For this exercise, print the records below verbatim.

#####

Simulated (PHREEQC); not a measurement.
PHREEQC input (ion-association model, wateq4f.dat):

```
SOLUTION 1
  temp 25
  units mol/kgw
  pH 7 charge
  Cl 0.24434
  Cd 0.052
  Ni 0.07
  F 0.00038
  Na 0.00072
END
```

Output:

#####

* _ANSWER AREA_:
Simulated (PHREEQC); not a measurement.
PHREEQC input (ion-association model, wateq4f.dat):

```
SOLUTION 1
  temp 25
  units mol/kgw
  pH 7 charge
  Cl 0.24434
  Cd 0.052
  Ni 0.07
  F 0.00038
  Na 0.00072
END
```

Output:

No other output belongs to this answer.